Data –
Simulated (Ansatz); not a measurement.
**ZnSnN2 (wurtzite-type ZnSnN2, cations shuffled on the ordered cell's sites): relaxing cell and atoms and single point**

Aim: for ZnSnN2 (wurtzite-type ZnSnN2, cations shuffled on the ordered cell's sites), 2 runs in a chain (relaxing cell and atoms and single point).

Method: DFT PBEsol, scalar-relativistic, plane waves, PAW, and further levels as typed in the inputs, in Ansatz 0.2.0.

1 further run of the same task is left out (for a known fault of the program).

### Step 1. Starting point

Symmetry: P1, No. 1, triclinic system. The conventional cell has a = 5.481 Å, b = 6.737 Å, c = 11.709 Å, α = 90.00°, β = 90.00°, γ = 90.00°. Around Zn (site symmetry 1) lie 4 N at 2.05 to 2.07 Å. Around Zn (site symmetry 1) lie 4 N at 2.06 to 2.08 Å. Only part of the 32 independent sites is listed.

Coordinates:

Work task –
Your task is to restate the material above word for word.

Answer area –
Simulated (Ansatz); not a measurement.
**ZnSnN2 (wurtzite-type ZnSnN2, cations shuffled on the ordered cell's sites): relaxing cell and atoms and single point**

Aim: for ZnSnN2 (wurtzite-type ZnSnN2, cations shuffled on the ordered cell's sites), 2 runs in a chain (relaxing cell and atoms and single point).

Method: DFT PBEsol, scalar-relativistic, plane waves, PAW, and further levels as typed in the inputs, in Ansatz 0.2.0.

1 further run of the same task is left out (for a known fault of the program).

### Step 1. Starting point

Symmetry: P1, No. 1, triclinic system. The conventional cell has a = 5.481 Å, b = 6.737 Å, c = 11.709 Å, α = 90.00°, β = 90.00°, γ = 90.00°. Around Zn (site symmetry 1) lie 4 N at 2.05 to 2.07 Å. Around Zn (site symmetry 1) lie 4 N at 2.06 to 2.08 Å. Only part of the 32 independent sites is listed.

Coordinates:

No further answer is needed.